# [DATA FOR REVIEW]
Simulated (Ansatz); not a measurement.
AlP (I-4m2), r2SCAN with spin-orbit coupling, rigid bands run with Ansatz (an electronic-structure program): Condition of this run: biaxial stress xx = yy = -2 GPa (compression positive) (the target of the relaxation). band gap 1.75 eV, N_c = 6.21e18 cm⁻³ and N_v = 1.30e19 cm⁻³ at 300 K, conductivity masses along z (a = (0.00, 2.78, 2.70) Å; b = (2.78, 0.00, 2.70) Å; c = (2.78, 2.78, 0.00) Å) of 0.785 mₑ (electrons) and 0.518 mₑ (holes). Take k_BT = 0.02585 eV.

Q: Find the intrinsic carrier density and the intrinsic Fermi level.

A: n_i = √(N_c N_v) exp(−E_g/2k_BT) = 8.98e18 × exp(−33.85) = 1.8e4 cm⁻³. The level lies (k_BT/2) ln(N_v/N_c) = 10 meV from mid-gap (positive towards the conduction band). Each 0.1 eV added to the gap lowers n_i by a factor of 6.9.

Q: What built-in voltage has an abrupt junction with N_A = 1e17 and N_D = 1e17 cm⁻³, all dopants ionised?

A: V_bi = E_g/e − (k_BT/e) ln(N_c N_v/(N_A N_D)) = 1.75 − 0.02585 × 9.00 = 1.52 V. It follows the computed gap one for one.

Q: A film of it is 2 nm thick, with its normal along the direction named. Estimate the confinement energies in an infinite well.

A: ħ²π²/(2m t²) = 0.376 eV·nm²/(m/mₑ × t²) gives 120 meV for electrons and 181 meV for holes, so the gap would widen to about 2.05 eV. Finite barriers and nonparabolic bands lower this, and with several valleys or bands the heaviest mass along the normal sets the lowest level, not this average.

# [WORK ORDER]
Return everything in the records. Keep each line exactly as written.

# [ANSWER AREA]
Simulated (Ansatz); not a measurement.
AlP (I-4m2), r2SCAN with spin-orbit coupling, rigid bands run with Ansatz (an electronic-structure program): Condition of this run: biaxial stress xx = yy = -2 GPa (compression positive) (the target of the relaxation). band gap 1.75 eV, N_c = 6.21e18 cm⁻³ and N_v = 1.30e19 cm⁻³ at 300 K, conductivity masses along z (a = (0.00, 2.78, 2.70) Å; b = (2.78, 0.00, 2.70) Å; c = (2.78, 2.78, 0.00) Å) of 0.785 mₑ (electrons) and 0.518 mₑ (holes). Take k_BT = 0.02585 eV.

Q: Find the intrinsic carrier density and the intrinsic Fermi level.

A: n_i = √(N_c N_v) exp(−E_g/2k_BT) = 8.98e18 × exp(−33.85) = 1.8e4 cm⁻³. The level lies (k_BT/2) ln(N_v/N_c) = 10 meV from mid-gap (positive towards the conduction band). Each 0.1 eV added to the gap lowers n_i by a factor of 6.9.

Q: What built-in voltage has an abrupt junction with N_A = 1e17 and N_D = 1e17 cm⁻³, all dopants ionised?

A: V_bi = E_g/e − (k_BT/e) ln(N_c N_v/(N_A N_D)) = 1.75 − 0.02585 × 9.00 = 1.52 V. It follows the computed gap one for one.

Q: A film of it is 2 nm thick, with its normal along the direction named. Estimate the confinement energies in an infinite well.

A: ħ²π²/(2m t²) = 0.376 eV·nm²/(m/mₑ × t²) gives 120 meV for electrons and 181 meV for holes, so the gap would widen to about 2.05 eV. Finite barriers and nonparabolic bands lower this, and with several valleys or bands the heaviest mass along the normal sets the lowest level, not this average.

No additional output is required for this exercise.